*Work order:* Extract the complete listing and repeat it word for word.

*Extracted data:*
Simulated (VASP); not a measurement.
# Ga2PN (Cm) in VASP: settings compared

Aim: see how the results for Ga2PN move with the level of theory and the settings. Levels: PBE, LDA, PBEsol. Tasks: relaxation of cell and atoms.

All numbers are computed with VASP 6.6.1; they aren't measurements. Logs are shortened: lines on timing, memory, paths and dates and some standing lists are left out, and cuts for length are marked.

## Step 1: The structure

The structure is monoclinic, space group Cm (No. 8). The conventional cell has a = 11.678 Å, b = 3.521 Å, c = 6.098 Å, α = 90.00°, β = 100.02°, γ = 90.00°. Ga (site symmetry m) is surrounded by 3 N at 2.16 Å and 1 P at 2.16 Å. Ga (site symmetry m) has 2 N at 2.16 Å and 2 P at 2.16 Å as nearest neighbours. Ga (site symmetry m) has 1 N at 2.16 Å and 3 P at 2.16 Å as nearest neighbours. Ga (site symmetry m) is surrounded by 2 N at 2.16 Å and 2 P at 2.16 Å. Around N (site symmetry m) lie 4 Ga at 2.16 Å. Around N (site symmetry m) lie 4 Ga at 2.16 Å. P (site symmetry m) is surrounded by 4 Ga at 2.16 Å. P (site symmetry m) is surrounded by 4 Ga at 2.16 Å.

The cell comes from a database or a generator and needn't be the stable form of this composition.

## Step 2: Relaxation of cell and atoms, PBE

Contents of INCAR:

*Task solution:*
Simulated (VASP); not a measurement.
# Ga2PN (Cm) in VASP: settings compared

Aim: see how the results for Ga2PN move with the level of theory and the settings. Levels: PBE, LDA, PBEsol. Tasks: relaxation of cell and atoms.

All numbers are computed with VASP 6.6.1; they aren't measurements. Logs are shortened: lines on timing, memory, paths and dates and some standing lists are left out, and cuts for length are marked.

## Step 1: The structure

The structure is monoclinic, space group Cm (No. 8). The conventional cell has a = 11.678 Å, b = 3.521 Å, c = 6.098 Å, α = 90.00°, β = 100.02°, γ = 90.00°. Ga (site symmetry m) is surrounded by 3 N at 2.16 Å and 1 P at 2.16 Å. Ga (site symmetry m) has 2 N at 2.16 Å and 2 P at 2.16 Å as nearest neighbours. Ga (site symmetry m) has 1 N at 2.16 Å and 3 P at 2.16 Å as nearest neighbours. Ga (site symmetry m) is surrounded by 2 N at 2.16 Å and 2 P at 2.16 Å. Around N (site symmetry m) lie 4 Ga at 2.16 Å. Around N (site symmetry m) lie 4 Ga at 2.16 Å. P (site symmetry m) is surrounded by 4 Ga at 2.16 Å. P (site symmetry m) is surrounded by 4 Ga at 2.16 Å.

The cell comes from a database or a generator and needn't be the stable form of this composition.

## Step 2: Relaxation of cell and atoms, PBE

Contents of INCAR:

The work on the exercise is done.